(Action item): In full and without alteration, write out the data below.

>>
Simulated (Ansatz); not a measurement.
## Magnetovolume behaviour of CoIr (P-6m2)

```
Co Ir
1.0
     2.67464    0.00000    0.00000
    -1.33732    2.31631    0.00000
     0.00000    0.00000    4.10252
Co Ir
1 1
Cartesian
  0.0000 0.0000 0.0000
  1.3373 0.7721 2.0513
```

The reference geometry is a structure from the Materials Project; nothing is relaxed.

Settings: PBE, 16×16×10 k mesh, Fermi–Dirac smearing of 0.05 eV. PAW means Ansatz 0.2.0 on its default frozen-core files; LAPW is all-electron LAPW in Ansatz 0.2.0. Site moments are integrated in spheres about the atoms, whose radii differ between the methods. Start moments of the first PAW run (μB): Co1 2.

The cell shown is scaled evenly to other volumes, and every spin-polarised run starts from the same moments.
<<

(Worked solution):
Simulated (Ansatz); not a measurement.
## Magnetovolume behaviour of CoIr (P-6m2)

```
Co Ir
1.0
     2.67464    0.00000    0.00000
    -1.33732    2.31631    0.00000
     0.00000    0.00000    4.10252
Co Ir
1 1
Cartesian
  0.0000 0.0000 0.0000
  1.3373 0.7721 2.0513
```

The reference geometry is a structure from the Materials Project; nothing is relaxed.

Settings: PBE, 16×16×10 k mesh, Fermi–Dirac smearing of 0.05 eV. PAW means Ansatz 0.2.0 on its default frozen-core files; LAPW is all-electron LAPW in Ansatz 0.2.0. Site moments are integrated in spheres about the atoms, whose radii differ between the methods. Start moments of the first PAW run (μB): Co1 2.

The cell shown is scaled evenly to other volumes, and every spin-polarised run starts from the same moments.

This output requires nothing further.